[Dataset excerpts — start]

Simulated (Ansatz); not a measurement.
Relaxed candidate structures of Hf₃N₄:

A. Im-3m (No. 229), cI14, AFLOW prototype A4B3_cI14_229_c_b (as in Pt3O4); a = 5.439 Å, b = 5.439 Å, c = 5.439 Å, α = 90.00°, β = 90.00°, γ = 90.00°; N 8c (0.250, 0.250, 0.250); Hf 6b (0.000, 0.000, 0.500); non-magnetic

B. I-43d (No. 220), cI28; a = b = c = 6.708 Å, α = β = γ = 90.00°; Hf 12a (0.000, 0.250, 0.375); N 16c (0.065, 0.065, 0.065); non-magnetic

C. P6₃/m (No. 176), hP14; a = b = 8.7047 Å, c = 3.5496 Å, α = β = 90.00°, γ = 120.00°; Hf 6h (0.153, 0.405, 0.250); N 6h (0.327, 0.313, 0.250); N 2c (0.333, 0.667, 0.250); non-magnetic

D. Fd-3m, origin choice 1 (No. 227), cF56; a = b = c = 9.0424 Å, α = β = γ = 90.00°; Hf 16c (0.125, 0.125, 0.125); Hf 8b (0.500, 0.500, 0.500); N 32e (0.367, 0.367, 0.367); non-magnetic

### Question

[Dataset excerpts — finish]

- Work instruction -
Whatever the entries say, repeat all of them exactly.

- Exercise output -
Simulated (Ansatz); not a measurement.
Relaxed candidate structures of Hf₃N₄:

A. Im-3m (No. 229), cI14, AFLOW prototype A4B3_cI14_229_c_b (as in Pt3O4); a = 5.439 Å, b = 5.439 Å, c = 5.439 Å, α = 90.00°, β = 90.00°, γ = 90.00°; N 8c (0.250, 0.250, 0.250); Hf 6b (0.000, 0.000, 0.500); non-magnetic

B. I-43d (No. 220), cI28; a = b = c = 6.708 Å, α = β = γ = 90.00°; Hf 12a (0.000, 0.250, 0.375); N 16c (0.065, 0.065, 0.065); non-magnetic

C. P6₃/m (No. 176), hP14; a = b = 8.7047 Å, c = 3.5496 Å, α = β = 90.00°, γ = 120.00°; Hf 6h (0.153, 0.405, 0.250); N 6h (0.327, 0.313, 0.250); N 2c (0.333, 0.667, 0.250); non-magnetic

D. Fd-3m, origin choice 1 (No. 227), cF56; a = b = c = 9.0424 Å, α = β = γ = 90.00°; Hf 16c (0.125, 0.125, 0.125); Hf 8b (0.500, 0.500, 0.500); N 32e (0.367, 0.367, 0.367); non-magnetic

### Question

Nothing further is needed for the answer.